Only the lines from the beginning of the data below through the line that contains "## (1) Starting point" should be repeated, exactly as written.

===== DATA FOR REVIEW

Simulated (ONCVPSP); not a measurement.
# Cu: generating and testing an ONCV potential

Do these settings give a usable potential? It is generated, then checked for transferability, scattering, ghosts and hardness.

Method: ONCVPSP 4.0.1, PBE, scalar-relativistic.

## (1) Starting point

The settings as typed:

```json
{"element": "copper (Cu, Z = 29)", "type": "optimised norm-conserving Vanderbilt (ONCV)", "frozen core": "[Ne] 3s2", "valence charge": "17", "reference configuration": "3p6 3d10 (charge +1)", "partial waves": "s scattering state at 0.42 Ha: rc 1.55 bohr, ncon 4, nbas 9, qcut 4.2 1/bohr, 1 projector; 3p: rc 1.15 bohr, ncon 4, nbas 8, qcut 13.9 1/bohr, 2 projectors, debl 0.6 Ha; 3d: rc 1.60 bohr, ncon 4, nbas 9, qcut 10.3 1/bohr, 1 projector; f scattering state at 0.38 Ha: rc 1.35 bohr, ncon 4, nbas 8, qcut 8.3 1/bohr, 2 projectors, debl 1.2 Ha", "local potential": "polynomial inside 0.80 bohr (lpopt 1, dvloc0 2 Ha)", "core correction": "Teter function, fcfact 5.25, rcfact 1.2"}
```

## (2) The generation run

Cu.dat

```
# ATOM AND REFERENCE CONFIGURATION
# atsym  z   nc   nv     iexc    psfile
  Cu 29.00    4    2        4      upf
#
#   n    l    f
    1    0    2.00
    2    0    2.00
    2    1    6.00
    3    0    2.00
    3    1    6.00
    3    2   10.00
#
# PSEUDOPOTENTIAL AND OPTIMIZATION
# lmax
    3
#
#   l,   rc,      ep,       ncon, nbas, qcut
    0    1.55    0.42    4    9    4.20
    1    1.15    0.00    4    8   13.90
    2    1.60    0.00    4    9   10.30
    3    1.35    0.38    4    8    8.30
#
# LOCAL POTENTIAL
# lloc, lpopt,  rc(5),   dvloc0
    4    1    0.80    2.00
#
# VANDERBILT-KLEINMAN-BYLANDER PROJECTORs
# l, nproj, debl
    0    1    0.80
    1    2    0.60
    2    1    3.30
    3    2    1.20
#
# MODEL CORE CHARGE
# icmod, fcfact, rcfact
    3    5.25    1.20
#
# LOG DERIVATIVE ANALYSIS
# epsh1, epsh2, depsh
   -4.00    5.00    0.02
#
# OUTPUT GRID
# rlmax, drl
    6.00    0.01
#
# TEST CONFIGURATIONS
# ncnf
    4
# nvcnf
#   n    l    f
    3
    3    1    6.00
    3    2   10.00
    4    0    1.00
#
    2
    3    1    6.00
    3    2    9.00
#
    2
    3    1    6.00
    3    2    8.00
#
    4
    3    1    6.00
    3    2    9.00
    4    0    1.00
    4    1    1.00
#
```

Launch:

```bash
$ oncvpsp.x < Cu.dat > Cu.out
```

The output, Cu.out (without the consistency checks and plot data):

==========

* YOUR SOLUTION
Simulated (ONCVPSP); not a measurement.
# Cu: generating and testing an ONCV potential

Do these settings give a usable potential? It is generated, then checked for transferability, scattering, ghosts and hardness.

Method: ONCVPSP 4.0.1, PBE, scalar-relativistic.

## (1) Starting point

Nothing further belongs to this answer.